◆ WORK INSTRUCTION:
Please return only the lines from the one holding "- Free energy: -36971.7711" through the one holding "9 | 15.32 |", exactly as they appear in the records below, both ends included.

■ ■ ■

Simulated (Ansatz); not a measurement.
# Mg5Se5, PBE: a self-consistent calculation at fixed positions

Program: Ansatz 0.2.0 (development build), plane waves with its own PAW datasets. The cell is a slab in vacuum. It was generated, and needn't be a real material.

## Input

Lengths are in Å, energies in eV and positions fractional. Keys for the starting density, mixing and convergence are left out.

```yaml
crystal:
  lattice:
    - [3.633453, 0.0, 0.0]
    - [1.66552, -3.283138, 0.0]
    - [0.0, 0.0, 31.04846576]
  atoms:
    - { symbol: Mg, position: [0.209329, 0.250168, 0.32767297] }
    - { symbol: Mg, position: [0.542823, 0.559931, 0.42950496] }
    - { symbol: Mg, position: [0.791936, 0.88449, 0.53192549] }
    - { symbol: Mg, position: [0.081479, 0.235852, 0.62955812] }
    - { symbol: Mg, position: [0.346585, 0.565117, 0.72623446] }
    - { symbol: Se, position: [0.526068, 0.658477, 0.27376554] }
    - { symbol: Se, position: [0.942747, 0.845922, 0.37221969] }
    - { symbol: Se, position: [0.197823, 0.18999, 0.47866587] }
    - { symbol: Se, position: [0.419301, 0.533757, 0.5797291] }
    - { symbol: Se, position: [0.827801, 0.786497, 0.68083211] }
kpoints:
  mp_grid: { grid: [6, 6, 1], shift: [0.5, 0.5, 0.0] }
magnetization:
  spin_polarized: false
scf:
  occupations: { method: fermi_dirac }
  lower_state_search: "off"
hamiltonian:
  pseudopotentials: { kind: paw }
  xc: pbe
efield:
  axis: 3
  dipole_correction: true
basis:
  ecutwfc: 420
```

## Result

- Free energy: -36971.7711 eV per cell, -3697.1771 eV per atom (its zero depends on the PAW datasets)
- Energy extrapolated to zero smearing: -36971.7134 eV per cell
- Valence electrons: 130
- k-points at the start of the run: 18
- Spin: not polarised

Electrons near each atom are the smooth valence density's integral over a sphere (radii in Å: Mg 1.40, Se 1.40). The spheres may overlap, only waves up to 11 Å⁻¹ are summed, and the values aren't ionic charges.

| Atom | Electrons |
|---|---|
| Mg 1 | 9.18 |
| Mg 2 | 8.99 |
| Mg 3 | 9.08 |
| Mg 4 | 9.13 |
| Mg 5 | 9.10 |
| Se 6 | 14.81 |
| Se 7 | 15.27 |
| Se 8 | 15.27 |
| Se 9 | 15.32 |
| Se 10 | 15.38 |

■ ■ ■

◆ TASK RESULT:
- Free energy: -36971.7711 eV per cell, -3697.1771 eV per atom (its zero depends on the PAW datasets)
- Energy extrapolated to zero smearing: -36971.7134 eV per cell
- Valence electrons: 130
- k-points at the start of the run: 18
- Spin: not polarised

Electrons near each atom are the smooth valence density's integral over a sphere (radii in Å: Mg 1.40, Se 1.40). The spheres may overlap, only waves up to 11 Å⁻¹ are summed, and the values aren't ionic charges.

| Atom | Electrons |
|---|---|
| Mg 1 | 9.18 |
| Mg 2 | 8.99 |
| Mg 3 | 9.08 |
| Mg 4 | 9.13 |
| Mg 5 | 9.10 |
| Se 6 | 14.81 |
| Se 7 | 15.27 |
| Se 8 | 15.27 |
| Se 9 | 15.32 |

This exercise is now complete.